* _RAW DATA_
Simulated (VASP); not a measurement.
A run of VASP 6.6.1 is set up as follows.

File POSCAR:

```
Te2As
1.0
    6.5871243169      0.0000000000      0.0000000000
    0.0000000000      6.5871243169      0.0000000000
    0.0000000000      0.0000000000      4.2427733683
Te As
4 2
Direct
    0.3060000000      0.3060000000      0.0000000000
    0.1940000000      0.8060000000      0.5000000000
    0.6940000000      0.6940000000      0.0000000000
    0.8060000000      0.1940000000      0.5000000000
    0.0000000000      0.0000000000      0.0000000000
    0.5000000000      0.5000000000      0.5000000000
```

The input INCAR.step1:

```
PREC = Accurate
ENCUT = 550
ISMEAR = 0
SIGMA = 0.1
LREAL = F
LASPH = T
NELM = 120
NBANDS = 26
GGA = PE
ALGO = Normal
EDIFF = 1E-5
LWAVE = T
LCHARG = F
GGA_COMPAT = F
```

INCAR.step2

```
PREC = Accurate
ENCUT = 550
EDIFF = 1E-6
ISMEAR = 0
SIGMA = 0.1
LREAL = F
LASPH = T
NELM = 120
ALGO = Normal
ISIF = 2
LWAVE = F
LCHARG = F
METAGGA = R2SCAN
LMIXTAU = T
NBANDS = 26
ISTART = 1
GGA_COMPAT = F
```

* _WORK ORDER_
Give the material again, complete and unaltered.

* _TASK RESPONSE_
Simulated (VASP); not a measurement.
A run of VASP 6.6.1 is set up as follows.

File POSCAR:

```
Te2As
1.0
    6.5871243169      0.0000000000      0.0000000000
    0.0000000000      6.5871243169      0.0000000000
    0.0000000000      0.0000000000      4.2427733683
Te As
4 2
Direct
    0.3060000000      0.3060000000      0.0000000000
    0.1940000000      0.8060000000      0.5000000000
    0.6940000000      0.6940000000      0.0000000000
    0.8060000000      0.1940000000      0.5000000000
    0.0000000000      0.0000000000      0.0000000000
    0.5000000000      0.5000000000      0.5000000000
```

The input INCAR.step1:

```
PREC = Accurate
ENCUT = 550
ISMEAR = 0
SIGMA = 0.1
LREAL = F
LASPH = T
NELM = 120
NBANDS = 26
GGA = PE
ALGO = Normal
EDIFF = 1E-5
LWAVE = T
LCHARG = F
GGA_COMPAT = F
```

INCAR.step2

```
PREC = Accurate
ENCUT = 550
EDIFF = 1E-6
ISMEAR = 0
SIGMA = 0.1
LREAL = F
LASPH = T
NELM = 120
ALGO = Normal
ISIF = 2
LWAVE = F
LCHARG = F
METAGGA = R2SCAN
LMIXTAU = T
NBANDS = 26
ISTART = 1
GGA_COMPAT = F
```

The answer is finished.